# ASSIGNED TASK:
Somewhere below are a line with "- method: Kohn-Sham" and a later line with "- cost: 5 runs, 17". Output exactly those lines and all lines between them.

# MATERIAL PROVIDED:
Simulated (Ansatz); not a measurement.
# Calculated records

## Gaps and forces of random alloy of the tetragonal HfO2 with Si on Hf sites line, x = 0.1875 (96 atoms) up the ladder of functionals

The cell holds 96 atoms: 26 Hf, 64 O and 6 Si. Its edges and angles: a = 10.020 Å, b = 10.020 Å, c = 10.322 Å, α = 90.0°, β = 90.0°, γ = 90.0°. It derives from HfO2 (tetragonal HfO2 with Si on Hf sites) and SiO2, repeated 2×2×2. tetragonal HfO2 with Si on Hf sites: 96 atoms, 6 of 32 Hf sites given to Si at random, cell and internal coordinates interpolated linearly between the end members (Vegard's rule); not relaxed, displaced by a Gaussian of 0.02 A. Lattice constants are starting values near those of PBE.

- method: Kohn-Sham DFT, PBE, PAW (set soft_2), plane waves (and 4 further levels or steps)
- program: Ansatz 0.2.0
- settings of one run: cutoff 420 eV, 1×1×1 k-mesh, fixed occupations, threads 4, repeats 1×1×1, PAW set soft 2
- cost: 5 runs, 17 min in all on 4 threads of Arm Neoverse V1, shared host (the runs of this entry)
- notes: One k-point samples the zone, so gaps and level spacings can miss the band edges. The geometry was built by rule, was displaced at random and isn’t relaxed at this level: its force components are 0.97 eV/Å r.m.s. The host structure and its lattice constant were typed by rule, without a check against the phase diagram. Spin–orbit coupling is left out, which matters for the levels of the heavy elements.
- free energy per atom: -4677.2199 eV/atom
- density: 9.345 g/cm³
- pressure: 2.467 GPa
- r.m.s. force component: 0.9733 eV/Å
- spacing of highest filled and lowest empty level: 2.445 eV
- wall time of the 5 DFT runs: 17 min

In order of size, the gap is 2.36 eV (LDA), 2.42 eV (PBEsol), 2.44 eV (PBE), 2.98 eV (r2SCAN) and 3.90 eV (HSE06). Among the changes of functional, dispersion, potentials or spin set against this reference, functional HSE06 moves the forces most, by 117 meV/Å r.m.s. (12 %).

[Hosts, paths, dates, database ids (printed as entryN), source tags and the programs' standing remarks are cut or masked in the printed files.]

# EXERCISE RESULT:
- method: Kohn-Sham DFT, PBE, PAW (set soft_2), plane waves (and 4 further levels or steps)
- program: Ansatz 0.2.0
- settings of one run: cutoff 420 eV, 1×1×1 k-mesh, fixed occupations, threads 4, repeats 1×1×1, PAW set soft 2
- cost: 5 runs, 17 min in all on 4 threads of Arm Neoverse V1, shared host (the runs of this entry)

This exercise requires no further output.